Action item
Your task is to copy all of the entries exactly as they are given.

Given entries
::::
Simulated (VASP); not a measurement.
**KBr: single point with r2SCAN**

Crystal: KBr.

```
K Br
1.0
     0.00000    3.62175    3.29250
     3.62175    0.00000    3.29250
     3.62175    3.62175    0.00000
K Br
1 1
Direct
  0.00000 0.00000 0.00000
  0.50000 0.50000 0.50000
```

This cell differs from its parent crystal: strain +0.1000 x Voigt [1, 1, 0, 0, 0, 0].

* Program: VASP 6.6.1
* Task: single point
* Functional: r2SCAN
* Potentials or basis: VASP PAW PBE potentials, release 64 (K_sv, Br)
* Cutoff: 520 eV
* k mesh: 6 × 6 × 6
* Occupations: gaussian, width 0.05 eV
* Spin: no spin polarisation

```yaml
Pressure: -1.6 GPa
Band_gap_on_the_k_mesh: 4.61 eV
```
::::

Reply
Simulated (VASP); not a measurement.
**KBr: single point with r2SCAN**

Crystal: KBr.

```
K Br
1.0
     0.00000    3.62175    3.29250
     3.62175    0.00000    3.29250
     3.62175    3.62175    0.00000
K Br
1 1
Direct
  0.00000 0.00000 0.00000
  0.50000 0.50000 0.50000
```

This cell differs from its parent crystal: strain +0.1000 x Voigt [1, 1, 0, 0, 0, 0].

* Program: VASP 6.6.1
* Task: single point
* Functional: r2SCAN
* Potentials or basis: VASP PAW PBE potentials, release 64 (K_sv, Br)
* Cutoff: 520 eV
* k mesh: 6 × 6 × 6
* Occupations: gaussian, width 0.05 eV
* Spin: no spin polarisation

```yaml
Pressure: -1.6 GPa
Band_gap_on_the_k_mesh: 4.61 eV
```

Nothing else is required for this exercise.